### Data listing
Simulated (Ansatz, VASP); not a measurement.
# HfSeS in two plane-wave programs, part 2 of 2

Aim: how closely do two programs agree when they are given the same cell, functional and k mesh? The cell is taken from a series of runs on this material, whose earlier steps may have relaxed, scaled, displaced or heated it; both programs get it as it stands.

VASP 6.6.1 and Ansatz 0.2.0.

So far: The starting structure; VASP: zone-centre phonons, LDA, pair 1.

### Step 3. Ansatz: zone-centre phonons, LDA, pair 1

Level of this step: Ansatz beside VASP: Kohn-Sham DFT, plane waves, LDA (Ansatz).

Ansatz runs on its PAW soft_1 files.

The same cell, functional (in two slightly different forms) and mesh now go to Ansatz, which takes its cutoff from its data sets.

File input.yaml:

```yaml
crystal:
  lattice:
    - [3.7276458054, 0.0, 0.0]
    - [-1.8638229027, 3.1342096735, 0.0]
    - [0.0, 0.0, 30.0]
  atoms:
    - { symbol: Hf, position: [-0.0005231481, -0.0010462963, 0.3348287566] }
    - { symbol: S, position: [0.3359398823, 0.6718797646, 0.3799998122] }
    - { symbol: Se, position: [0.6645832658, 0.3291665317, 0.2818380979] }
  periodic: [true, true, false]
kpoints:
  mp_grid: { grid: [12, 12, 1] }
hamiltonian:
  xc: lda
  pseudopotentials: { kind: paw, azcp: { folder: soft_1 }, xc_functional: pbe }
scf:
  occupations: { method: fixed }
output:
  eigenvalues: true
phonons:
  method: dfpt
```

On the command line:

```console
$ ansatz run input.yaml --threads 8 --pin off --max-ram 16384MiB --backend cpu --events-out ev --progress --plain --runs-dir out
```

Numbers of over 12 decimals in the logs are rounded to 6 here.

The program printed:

### Action item
Look in the material above for the line with "So far: The" and the line with "Numbers of over", and transcribe exactly those lines and all lines between them, nothing more.

### Exercise response
So far: The starting structure; VASP: zone-centre phonons, LDA, pair 1.

### Step 3. Ansatz: zone-centre phonons, LDA, pair 1

Level of this step: Ansatz beside VASP: Kohn-Sham DFT, plane waves, LDA (Ansatz).

Ansatz runs on its PAW soft_1 files.

The same cell, functional (in two slightly different forms) and mesh now go to Ansatz, which takes its cutoff from its data sets.

File input.yaml:

```yaml
crystal:
  lattice:
    - [3.7276458054, 0.0, 0.0]
    - [-1.8638229027, 3.1342096735, 0.0]
    - [0.0, 0.0, 30.0]
  atoms:
    - { symbol: Hf, position: [-0.0005231481, -0.0010462963, 0.3348287566] }
    - { symbol: S, position: [0.3359398823, 0.6718797646, 0.3799998122] }
    - { symbol: Se, position: [0.6645832658, 0.3291665317, 0.2818380979] }
  periodic: [true, true, false]
kpoints:
  mp_grid: { grid: [12, 12, 1] }
hamiltonian:
  xc: lda
  pseudopotentials: { kind: paw, azcp: { folder: soft_1 }, xc_functional: pbe }
scf:
  occupations: { method: fixed }
output:
  eigenvalues: true
phonons:
  method: dfpt
```

On the command line:

```console
$ ansatz run input.yaml --threads 8 --pin off --max-ram 16384MiB --backend cpu --events-out ev --progress --plain --runs-dir out
```

Numbers of over 12 decimals in the logs are rounded to 6 here.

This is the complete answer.